Nothing but the lines from the start of the records through the line that contains "5 | 15.63 |" is to be copied, and each is to be copied exactly.

##### EXCERPTED DATA #####

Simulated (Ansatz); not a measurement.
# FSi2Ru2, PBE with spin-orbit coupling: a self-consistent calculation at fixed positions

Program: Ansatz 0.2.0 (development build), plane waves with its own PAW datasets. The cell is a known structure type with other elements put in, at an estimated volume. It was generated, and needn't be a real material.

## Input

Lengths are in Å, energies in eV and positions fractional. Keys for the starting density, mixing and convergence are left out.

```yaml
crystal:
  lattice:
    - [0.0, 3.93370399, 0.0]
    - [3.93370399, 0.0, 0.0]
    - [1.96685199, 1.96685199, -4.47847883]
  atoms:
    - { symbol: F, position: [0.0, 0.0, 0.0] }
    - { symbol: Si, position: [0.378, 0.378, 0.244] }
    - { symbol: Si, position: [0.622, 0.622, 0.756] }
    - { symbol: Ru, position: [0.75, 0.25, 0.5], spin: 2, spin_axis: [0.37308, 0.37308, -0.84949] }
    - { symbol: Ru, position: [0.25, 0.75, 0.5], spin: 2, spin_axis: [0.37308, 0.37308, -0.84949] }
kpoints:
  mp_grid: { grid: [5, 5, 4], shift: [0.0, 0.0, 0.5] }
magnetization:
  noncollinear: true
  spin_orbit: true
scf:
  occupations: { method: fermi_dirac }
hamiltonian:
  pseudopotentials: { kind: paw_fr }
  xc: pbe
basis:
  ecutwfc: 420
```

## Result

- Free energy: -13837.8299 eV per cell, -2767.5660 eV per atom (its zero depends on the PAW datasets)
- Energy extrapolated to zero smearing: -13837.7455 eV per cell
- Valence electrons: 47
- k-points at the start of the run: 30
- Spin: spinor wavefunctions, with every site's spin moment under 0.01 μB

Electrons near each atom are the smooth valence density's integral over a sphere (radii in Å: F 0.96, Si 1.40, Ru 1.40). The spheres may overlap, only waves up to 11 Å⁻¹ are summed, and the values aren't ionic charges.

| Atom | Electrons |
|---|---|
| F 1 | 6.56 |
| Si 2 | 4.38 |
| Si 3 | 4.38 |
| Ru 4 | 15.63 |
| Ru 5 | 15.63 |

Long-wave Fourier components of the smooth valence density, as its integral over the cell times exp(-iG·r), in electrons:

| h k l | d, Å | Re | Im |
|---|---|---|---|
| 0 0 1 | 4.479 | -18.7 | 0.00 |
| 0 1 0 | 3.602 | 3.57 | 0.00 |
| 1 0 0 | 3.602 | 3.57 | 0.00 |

#####

**TASK RESPONSE**:
Simulated (Ansatz); not a measurement.
# FSi2Ru2, PBE with spin-orbit coupling: a self-consistent calculation at fixed positions

Program: Ansatz 0.2.0 (development build), plane waves with its own PAW datasets. The cell is a known structure type with other elements put in, at an estimated volume. It was generated, and needn't be a real material.

## Input

Lengths are in Å, energies in eV and positions fractional. Keys for the starting density, mixing and convergence are left out.

```yaml
crystal:
  lattice:
    - [0.0, 3.93370399, 0.0]
    - [3.93370399, 0.0, 0.0]
    - [1.96685199, 1.96685199, -4.47847883]
  atoms:
    - { symbol: F, position: [0.0, 0.0, 0.0] }
    - { symbol: Si, position: [0.378, 0.378, 0.244] }
    - { symbol: Si, position: [0.622, 0.622, 0.756] }
    - { symbol: Ru, position: [0.75, 0.25, 0.5], spin: 2, spin_axis: [0.37308, 0.37308, -0.84949] }
    - { symbol: Ru, position: [0.25, 0.75, 0.5], spin: 2, spin_axis: [0.37308, 0.37308, -0.84949] }
kpoints:
  mp_grid: { grid: [5, 5, 4], shift: [0.0, 0.0, 0.5] }
magnetization:
  noncollinear: true
  spin_orbit: true
scf:
  occupations: { method: fermi_dirac }
hamiltonian:
  pseudopotentials: { kind: paw_fr }
  xc: pbe
basis:
  ecutwfc: 420
```

## Result

- Free energy: -13837.8299 eV per cell, -2767.5660 eV per atom (its zero depends on the PAW datasets)
- Energy extrapolated to zero smearing: -13837.7455 eV per cell
- Valence electrons: 47
- k-points at the start of the run: 30
- Spin: spinor wavefunctions, with every site's spin moment under 0.01 μB

Electrons near each atom are the smooth valence density's integral over a sphere (radii in Å: F 0.96, Si 1.40, Ru 1.40). The spheres may overlap, only waves up to 11 Å⁻¹ are summed, and the values aren't ionic charges.

| Atom | Electrons |
|---|---|
| F 1 | 6.56 |
| Si 2 | 4.38 |
| Si 3 | 4.38 |
| Ru 4 | 15.63 |
| Ru 5 | 15.63 |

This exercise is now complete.